*** Block opens ***

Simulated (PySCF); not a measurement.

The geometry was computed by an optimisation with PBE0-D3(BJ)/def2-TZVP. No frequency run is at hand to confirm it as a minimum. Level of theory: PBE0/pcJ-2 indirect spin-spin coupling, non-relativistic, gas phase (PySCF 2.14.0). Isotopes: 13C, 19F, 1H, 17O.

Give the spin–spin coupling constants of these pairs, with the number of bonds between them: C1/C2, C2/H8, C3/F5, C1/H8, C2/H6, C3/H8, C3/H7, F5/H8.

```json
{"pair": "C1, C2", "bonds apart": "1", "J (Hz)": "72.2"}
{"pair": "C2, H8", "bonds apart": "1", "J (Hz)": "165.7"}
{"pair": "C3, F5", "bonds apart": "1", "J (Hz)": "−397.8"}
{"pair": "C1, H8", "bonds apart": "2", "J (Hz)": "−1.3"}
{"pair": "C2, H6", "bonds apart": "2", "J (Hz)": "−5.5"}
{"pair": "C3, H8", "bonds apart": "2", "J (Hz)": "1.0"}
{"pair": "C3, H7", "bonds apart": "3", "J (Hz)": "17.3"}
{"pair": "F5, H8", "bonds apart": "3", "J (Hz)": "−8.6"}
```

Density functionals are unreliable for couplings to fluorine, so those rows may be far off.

*** Block closes ***

Word for word, repeat the data from its first line through the line with "The geometry was", including both of those lines and no others.

• YOUR RESPONSE:
Simulated (PySCF); not a measurement.

The geometry was computed by an optimisation with PBE0-D3(BJ)/def2-TZVP. No frequency run is at hand to confirm it as a minimum. Level of theory: PBE0/pcJ-2 indirect spin-spin coupling, non-relativistic, gas phase (PySCF 2.14.0). Isotopes: 13C, 19F, 1H, 17O.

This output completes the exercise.